(Brief) For each line below, return an exact copy.

★ ★ ★ ★

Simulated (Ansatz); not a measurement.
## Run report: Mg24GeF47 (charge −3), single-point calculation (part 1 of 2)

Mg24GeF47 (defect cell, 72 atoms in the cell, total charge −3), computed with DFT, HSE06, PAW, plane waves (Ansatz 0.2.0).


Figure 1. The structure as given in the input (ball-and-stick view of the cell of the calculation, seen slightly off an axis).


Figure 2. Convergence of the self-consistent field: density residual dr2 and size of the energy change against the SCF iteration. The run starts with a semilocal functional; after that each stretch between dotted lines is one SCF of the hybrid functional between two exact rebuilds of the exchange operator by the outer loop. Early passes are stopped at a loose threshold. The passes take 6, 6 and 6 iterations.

★ ★ ★ ★

(Task solution)
Simulated (Ansatz); not a measurement.
## Run report: Mg24GeF47 (charge −3), single-point calculation (part 1 of 2)

Mg24GeF47 (defect cell, 72 atoms in the cell, total charge −3), computed with DFT, HSE06, PAW, plane waves (Ansatz 0.2.0).


Figure 1. The structure as given in the input (ball-and-stick view of the cell of the calculation, seen slightly off an axis).


Figure 2. Convergence of the self-consistent field: density residual dr2 and size of the energy change against the SCF iteration. The run starts with a semilocal functional; after that each stretch between dotted lines is one SCF of the hybrid functional between two exact rebuilds of the exchange operator by the outer loop. Early passes are stopped at a loose threshold. The passes take 6, 6 and 6 iterations.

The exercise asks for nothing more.